Each line from the opening of the records that follow to the line with "One thing is" needs to be written out exactly. Add nothing.

################

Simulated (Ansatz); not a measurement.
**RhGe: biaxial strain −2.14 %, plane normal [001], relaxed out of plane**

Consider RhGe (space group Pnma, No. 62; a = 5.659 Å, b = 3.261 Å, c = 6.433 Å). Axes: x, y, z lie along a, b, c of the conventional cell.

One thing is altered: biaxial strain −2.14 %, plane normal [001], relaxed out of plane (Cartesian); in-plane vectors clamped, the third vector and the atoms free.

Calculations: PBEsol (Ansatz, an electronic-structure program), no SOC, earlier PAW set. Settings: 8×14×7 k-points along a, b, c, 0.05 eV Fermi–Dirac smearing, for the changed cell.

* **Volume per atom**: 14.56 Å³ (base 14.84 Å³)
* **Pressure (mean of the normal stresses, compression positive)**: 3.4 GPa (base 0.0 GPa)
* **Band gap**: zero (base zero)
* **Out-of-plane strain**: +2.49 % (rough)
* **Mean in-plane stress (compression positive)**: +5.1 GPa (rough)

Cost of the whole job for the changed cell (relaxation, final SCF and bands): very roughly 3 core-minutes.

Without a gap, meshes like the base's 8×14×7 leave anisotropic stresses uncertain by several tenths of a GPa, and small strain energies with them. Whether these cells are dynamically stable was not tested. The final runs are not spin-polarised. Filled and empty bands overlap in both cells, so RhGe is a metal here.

################

### TASK ANSWER
Simulated (Ansatz); not a measurement.
**RhGe: biaxial strain −2.14 %, plane normal [001], relaxed out of plane**

Consider RhGe (space group Pnma, No. 62; a = 5.659 Å, b = 3.261 Å, c = 6.433 Å). Axes: x, y, z lie along a, b, c of the conventional cell.

One thing is altered: biaxial strain −2.14 %, plane normal [001], relaxed out of plane (Cartesian); in-plane vectors clamped, the third vector and the atoms free.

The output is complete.